Could the data underneath be repeated exactly, in full?

# [RECORD EXTRACTS]
◇ ◇ ◇ ◇ ◇

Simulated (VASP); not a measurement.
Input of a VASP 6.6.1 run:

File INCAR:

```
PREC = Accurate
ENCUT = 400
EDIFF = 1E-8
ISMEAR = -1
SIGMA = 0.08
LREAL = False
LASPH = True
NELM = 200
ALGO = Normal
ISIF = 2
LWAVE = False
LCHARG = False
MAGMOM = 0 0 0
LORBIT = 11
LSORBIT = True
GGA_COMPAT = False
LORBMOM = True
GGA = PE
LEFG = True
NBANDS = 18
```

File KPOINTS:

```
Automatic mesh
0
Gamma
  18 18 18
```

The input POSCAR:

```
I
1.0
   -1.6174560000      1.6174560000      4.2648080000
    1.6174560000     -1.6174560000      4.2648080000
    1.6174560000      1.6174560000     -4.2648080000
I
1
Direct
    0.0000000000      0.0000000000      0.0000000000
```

◇ ◇ ◇ ◇ ◇

# [TASK SOLUTION]
Simulated (VASP); not a measurement.
Input of a VASP 6.6.1 run:

File INCAR:

```
PREC = Accurate
ENCUT = 400
EDIFF = 1E-8
ISMEAR = -1
SIGMA = 0.08
LREAL = False
LASPH = True
NELM = 200
ALGO = Normal
ISIF = 2
LWAVE = False
LCHARG = False
MAGMOM = 0 0 0
LORBIT = 11
LSORBIT = True
GGA_COMPAT = False
LORBMOM = True
GGA = PE
LEFG = True
NBANDS = 18
```

File KPOINTS:

```
Automatic mesh
0
Gamma
  18 18 18
```

The input POSCAR:

```
I
1.0
   -1.6174560000      1.6174560000      4.2648080000
    1.6174560000     -1.6174560000      4.2648080000
    1.6174560000      1.6174560000     -4.2648080000
I
1
Direct
    0.0000000000      0.0000000000      0.0000000000
```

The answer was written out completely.